RECORD EXCERPTS:
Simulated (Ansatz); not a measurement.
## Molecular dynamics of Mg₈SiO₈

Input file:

REQUIRED ACTION: Reproduce all of the entries above verbatim.

WRITTEN RESPONSE:
Simulated (Ansatz); not a measurement.
## Molecular dynamics of Mg₈SiO₈

Input file:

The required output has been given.